### [Work task]
The line containing "OpenMolcas 26.06. Earlier" marks the end, so write out exactly every line from the top of the entries below through that one.

BEGIN Input data

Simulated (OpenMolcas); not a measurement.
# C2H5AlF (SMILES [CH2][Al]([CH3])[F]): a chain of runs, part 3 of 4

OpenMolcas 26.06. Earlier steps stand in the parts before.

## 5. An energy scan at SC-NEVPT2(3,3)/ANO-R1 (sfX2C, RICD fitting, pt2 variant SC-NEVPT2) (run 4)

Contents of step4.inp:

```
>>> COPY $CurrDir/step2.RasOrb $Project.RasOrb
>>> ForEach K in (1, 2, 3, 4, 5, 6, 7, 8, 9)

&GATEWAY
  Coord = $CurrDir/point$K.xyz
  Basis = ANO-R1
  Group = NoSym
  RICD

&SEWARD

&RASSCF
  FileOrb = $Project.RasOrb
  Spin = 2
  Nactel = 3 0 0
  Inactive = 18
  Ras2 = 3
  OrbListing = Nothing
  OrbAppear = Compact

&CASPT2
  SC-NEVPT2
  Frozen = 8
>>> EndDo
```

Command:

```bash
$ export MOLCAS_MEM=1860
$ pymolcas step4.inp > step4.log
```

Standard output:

END Input data

### [Written reply]
Simulated (OpenMolcas); not a measurement.
# C2H5AlF (SMILES [CH2][Al]([CH3])[F]): a chain of runs, part 3 of 4

OpenMolcas 26.06. Earlier steps stand in the parts before.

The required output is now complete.